• • • • •

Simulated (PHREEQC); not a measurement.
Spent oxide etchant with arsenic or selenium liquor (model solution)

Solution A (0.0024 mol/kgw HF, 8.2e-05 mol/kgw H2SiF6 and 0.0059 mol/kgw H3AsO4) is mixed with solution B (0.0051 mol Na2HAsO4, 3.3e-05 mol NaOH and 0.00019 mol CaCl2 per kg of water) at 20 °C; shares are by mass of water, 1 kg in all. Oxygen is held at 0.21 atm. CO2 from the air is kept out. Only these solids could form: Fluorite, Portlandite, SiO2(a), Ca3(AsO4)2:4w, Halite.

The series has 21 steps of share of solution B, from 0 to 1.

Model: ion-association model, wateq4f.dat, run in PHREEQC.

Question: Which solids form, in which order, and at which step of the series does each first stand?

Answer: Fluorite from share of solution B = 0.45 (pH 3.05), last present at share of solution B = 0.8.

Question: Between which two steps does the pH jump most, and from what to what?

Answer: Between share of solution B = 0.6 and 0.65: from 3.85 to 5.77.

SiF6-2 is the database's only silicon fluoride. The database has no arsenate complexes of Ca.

• • • • •

## Work request
Retype every entry exactly as it stands.

## Exercise solution
Simulated (PHREEQC); not a measurement.
Spent oxide etchant with arsenic or selenium liquor (model solution)

Solution A (0.0024 mol/kgw HF, 8.2e-05 mol/kgw H2SiF6 and 0.0059 mol/kgw H3AsO4) is mixed with solution B (0.0051 mol Na2HAsO4, 3.3e-05 mol NaOH and 0.00019 mol CaCl2 per kg of water) at 20 °C; shares are by mass of water, 1 kg in all. Oxygen is held at 0.21 atm. CO2 from the air is kept out. Only these solids could form: Fluorite, Portlandite, SiO2(a), Ca3(AsO4)2:4w, Halite.

The series has 21 steps of share of solution B, from 0 to 1.

Model: ion-association model, wateq4f.dat, run in PHREEQC.

Question: Which solids form, in which order, and at which step of the series does each first stand?

Answer: Fluorite from share of solution B = 0.45 (pH 3.05), last present at share of solution B = 0.8.

Question: Between which two steps does the pH jump most, and from what to what?

Answer: Between share of solution B = 0.6 and 0.65: from 3.85 to 5.77.

SiF6-2 is the database's only silicon fluoride. The database has no arsenate complexes of Ca.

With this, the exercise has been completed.